WORK ITEM » Write the listing out again, exactly as it appears.

DATASET »
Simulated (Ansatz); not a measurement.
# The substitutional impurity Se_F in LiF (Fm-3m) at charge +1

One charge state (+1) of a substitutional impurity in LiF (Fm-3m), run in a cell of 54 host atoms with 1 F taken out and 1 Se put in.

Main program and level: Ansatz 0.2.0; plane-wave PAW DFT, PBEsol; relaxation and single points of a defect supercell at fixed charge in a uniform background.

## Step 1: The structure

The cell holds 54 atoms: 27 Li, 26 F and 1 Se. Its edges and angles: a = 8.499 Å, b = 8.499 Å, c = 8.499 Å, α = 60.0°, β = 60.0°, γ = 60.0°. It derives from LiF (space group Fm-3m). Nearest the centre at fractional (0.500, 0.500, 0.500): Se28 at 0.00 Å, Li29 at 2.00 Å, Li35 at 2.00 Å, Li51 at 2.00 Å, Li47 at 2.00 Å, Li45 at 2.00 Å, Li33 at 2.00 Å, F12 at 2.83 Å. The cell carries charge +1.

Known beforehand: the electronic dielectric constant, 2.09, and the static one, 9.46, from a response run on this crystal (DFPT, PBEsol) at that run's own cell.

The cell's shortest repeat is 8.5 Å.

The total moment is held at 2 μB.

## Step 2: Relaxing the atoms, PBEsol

ANSWER AREA »
Simulated (Ansatz); not a measurement.
# The substitutional impurity Se_F in LiF (Fm-3m) at charge +1

One charge state (+1) of a substitutional impurity in LiF (Fm-3m), run in a cell of 54 host atoms with 1 F taken out and 1 Se put in.

Main program and level: Ansatz 0.2.0; plane-wave PAW DFT, PBEsol; relaxation and single points of a defect supercell at fixed charge in a uniform background.

## Step 1: The structure

The cell holds 54 atoms: 27 Li, 26 F and 1 Se. Its edges and angles: a = 8.499 Å, b = 8.499 Å, c = 8.499 Å, α = 60.0°, β = 60.0°, γ = 60.0°. It derives from LiF (space group Fm-3m). Nearest the centre at fractional (0.500, 0.500, 0.500): Se28 at 0.00 Å, Li29 at 2.00 Å, Li35 at 2.00 Å, Li51 at 2.00 Å, Li47 at 2.00 Å, Li45 at 2.00 Å, Li33 at 2.00 Å, F12 at 2.83 Å. The cell carries charge +1.

Known beforehand: the electronic dielectric constant, 2.09, and the static one, 9.46, from a response run on this crystal (DFPT, PBEsol) at that run's own cell.

The cell's shortest repeat is 8.5 Å.

The total moment is held at 2 μB.

## Step 2: Relaxing the atoms, PBEsol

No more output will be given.